Content starts

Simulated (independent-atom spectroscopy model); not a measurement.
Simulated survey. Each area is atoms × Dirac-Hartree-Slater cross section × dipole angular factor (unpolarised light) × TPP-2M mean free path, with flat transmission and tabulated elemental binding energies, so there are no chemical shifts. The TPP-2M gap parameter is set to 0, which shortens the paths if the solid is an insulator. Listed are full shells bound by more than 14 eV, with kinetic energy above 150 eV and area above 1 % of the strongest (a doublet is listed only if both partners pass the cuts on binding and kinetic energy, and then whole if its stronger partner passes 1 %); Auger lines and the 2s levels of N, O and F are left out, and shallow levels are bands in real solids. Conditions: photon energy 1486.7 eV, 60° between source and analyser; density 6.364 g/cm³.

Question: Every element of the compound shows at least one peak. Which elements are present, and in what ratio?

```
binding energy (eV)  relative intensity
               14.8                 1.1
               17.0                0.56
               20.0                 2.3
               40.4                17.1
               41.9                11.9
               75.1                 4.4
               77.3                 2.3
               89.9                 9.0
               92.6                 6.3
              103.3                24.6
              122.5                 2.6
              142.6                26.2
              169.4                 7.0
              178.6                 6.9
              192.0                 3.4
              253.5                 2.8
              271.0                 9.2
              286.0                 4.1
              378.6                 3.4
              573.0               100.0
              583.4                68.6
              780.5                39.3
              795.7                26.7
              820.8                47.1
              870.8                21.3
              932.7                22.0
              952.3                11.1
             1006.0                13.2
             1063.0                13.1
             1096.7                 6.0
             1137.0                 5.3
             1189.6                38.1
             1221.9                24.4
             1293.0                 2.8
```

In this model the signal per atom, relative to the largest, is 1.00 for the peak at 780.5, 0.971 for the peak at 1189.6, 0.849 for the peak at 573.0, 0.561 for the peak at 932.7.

Content ends

Exercise:
Exactly as they appear, please write out the lines from the opening of the listing above down to the line containing "Simulated survey. Each", with both end lines included.

Answer space:
Simulated (independent-atom spectroscopy model); not a measurement.
Simulated survey. Each area is atoms × Dirac-Hartree-Slater cross section × dipole angular factor (unpolarised light) × TPP-2M mean free path, with flat transmission and tabulated elemental binding energies, so there are no chemical shifts. The TPP-2M gap parameter is set to 0, which shortens the paths if the solid is an insulator. Listed are full shells bound by more than 14 eV, with kinetic energy above 150 eV and area above 1 % of the strongest (a doublet is listed only if both partners pass the cuts on binding and kinetic energy, and then whole if its stronger partner passes 1 %); Auger lines and the 2s levels of N, O and F are left out, and shallow levels are bands in real solids. Conditions: photon energy 1486.7 eV, 60° between source and analyser; density 6.364 g/cm³.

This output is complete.